### WORK TASK
Working from the entries below, give again each line from the first through the one containing "The relaxed structure", exactly and with nothing else.

### RECORDS SHOWN
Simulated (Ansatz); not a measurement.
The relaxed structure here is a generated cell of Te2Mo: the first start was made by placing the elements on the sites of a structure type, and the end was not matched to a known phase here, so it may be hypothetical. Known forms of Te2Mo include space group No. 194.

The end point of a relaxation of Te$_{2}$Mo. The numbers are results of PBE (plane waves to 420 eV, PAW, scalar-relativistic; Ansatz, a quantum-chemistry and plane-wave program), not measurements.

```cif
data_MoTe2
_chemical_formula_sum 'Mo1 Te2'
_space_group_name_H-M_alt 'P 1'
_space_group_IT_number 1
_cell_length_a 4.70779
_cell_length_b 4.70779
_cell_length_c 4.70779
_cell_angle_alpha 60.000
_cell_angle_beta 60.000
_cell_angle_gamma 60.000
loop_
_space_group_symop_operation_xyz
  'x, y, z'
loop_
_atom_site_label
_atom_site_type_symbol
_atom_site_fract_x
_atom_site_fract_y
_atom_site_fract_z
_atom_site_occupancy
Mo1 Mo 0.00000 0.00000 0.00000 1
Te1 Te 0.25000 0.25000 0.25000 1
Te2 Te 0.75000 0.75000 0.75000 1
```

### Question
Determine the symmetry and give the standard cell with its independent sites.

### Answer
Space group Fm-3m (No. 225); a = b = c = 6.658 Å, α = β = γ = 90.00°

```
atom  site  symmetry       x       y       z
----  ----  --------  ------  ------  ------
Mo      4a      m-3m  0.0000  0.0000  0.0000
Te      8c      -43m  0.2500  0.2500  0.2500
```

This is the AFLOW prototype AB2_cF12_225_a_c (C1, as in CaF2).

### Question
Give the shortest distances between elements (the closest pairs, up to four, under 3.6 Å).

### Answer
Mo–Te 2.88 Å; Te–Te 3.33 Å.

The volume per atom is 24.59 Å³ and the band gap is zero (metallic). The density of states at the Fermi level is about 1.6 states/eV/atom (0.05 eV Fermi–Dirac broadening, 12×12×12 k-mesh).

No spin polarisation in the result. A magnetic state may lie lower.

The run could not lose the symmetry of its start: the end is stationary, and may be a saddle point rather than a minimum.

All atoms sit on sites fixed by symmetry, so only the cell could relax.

### ANSWER SECTION
Simulated (Ansatz); not a measurement.
The relaxed structure here is a generated cell of Te2Mo: the first start was made by placing the elements on the sites of a structure type, and the end was not matched to a known phase here, so it may be hypothetical. Known forms of Te2Mo include space group No. 194.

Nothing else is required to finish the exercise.